> **LISTED RECORDS**:
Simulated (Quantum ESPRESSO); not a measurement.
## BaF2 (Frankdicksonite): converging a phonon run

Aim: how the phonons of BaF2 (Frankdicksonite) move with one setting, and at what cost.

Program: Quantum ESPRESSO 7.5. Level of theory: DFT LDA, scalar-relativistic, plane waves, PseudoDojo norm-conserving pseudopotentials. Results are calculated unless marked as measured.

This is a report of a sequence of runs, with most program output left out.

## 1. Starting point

> **ACTION ITEM**: Your task is to copy every record exactly.

> **ANSWER SECTION**:
Simulated (Quantum ESPRESSO); not a measurement.
## BaF2 (Frankdicksonite): converging a phonon run

Aim: how the phonons of BaF2 (Frankdicksonite) move with one setting, and at what cost.

Program: Quantum ESPRESSO 7.5. Level of theory: DFT LDA, scalar-relativistic, plane waves, PseudoDojo norm-conserving pseudopotentials. Results are calculated unless marked as measured.

This is a report of a sequence of runs, with most program output left out.

## 1. Starting point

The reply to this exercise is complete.